▶ [WORK ORDER]: Reproduce the first line of the material below and each line after it, exactly, through the line containing "A mesh of 18×18×18", and give nothing more.

▶ [GIVEN ENTRIES]:
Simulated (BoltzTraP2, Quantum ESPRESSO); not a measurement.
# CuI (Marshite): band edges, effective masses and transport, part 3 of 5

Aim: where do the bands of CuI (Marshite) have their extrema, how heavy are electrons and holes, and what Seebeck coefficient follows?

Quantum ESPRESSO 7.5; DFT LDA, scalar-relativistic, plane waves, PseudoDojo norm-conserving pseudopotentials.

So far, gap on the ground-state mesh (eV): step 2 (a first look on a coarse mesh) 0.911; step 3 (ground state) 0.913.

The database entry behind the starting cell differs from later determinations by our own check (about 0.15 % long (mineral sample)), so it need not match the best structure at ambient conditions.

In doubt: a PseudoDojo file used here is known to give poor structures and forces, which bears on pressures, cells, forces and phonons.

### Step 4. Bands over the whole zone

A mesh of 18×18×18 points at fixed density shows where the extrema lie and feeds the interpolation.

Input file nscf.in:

▶ [RESULT]:
Simulated (BoltzTraP2, Quantum ESPRESSO); not a measurement.
# CuI (Marshite): band edges, effective masses and transport, part 3 of 5

Aim: where do the bands of CuI (Marshite) have their extrema, how heavy are electrons and holes, and what Seebeck coefficient follows?

Quantum ESPRESSO 7.5; DFT LDA, scalar-relativistic, plane waves, PseudoDojo norm-conserving pseudopotentials.

So far, gap on the ground-state mesh (eV): step 2 (a first look on a coarse mesh) 0.911; step 3 (ground state) 0.913.

The database entry behind the starting cell differs from later determinations by our own check (about 0.15 % long (mineral sample)), so it need not match the best structure at ambient conditions.

In doubt: a PseudoDojo file used here is known to give poor structures and forces, which bears on pressures, cells, forces and phonons.

### Step 4. Bands over the whole zone

A mesh of 18×18×18 points at fixed density shows where the extrema lie and feeds the interpolation.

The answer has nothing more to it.